• **ASSIGNMENT**
Give back each line of the listing precisely as written.

[MATERIAL SUPPLIED Boundary: Start]

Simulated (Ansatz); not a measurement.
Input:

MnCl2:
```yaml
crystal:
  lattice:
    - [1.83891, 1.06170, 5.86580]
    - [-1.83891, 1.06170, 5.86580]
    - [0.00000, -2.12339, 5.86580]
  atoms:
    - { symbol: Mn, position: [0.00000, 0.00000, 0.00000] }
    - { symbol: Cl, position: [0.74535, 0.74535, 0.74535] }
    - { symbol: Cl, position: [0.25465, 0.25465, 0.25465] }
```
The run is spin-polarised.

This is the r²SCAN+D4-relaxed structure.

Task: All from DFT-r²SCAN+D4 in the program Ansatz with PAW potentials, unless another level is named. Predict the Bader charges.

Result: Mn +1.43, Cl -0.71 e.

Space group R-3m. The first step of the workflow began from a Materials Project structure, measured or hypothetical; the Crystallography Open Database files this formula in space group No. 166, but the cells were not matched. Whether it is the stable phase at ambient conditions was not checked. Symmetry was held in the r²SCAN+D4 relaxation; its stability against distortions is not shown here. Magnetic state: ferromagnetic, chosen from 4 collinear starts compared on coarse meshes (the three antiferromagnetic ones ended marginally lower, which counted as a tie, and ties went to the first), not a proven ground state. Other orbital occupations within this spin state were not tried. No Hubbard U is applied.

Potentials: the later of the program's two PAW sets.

[MATERIAL SUPPLIED Boundary: End]

• **RESPONSE BOX**
Simulated (Ansatz); not a measurement.
Input:

MnCl2:
```yaml
crystal:
  lattice:
    - [1.83891, 1.06170, 5.86580]
    - [-1.83891, 1.06170, 5.86580]
    - [0.00000, -2.12339, 5.86580]
  atoms:
    - { symbol: Mn, position: [0.00000, 0.00000, 0.00000] }
    - { symbol: Cl, position: [0.74535, 0.74535, 0.74535] }
    - { symbol: Cl, position: [0.25465, 0.25465, 0.25465] }
```
The run is spin-polarised.

This is the r²SCAN+D4-relaxed structure.

Task: All from DFT-r²SCAN+D4 in the program Ansatz with PAW potentials, unless another level is named. Predict the Bader charges.

Result: Mn +1.43, Cl -0.71 e.

Space group R-3m. The first step of the workflow began from a Materials Project structure, measured or hypothetical; the Crystallography Open Database files this formula in space group No. 166, but the cells were not matched. Whether it is the stable phase at ambient conditions was not checked. Symmetry was held in the r²SCAN+D4 relaxation; its stability against distortions is not shown here. Magnetic state: ferromagnetic, chosen from 4 collinear starts compared on coarse meshes (the three antiferromagnetic ones ended marginally lower, which counted as a tie, and ties went to the first), not a proven ground state. Other orbital occupations within this spin state were not tried. No Hubbard U is applied.

Potentials: the later of the program's two PAW sets.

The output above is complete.